• Assignment
Copy the whole listing below exactly.

===

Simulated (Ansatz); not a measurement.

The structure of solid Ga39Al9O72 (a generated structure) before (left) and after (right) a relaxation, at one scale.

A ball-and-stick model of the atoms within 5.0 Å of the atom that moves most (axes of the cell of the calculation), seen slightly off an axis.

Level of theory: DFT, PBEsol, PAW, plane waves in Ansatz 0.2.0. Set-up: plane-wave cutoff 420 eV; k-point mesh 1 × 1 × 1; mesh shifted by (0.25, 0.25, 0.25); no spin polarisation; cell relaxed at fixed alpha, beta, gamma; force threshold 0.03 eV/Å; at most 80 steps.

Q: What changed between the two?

===

• Answer area
Simulated (Ansatz); not a measurement.

The structure of solid Ga39Al9O72 (a generated structure) before (left) and after (right) a relaxation, at one scale.

A ball-and-stick model of the atoms within 5.0 Å of the atom that moves most (axes of the cell of the calculation), seen slightly off an axis.

Level of theory: DFT, PBEsol, PAW, plane waves in Ansatz 0.2.0. Set-up: plane-wave cutoff 420 eV; k-point mesh 1 × 1 × 1; mesh shifted by (0.25, 0.25, 0.25); no spin polarisation; cell relaxed at fixed alpha, beta, gamma; force threshold 0.03 eV/Å; at most 80 steps.

Q: What changed between the two?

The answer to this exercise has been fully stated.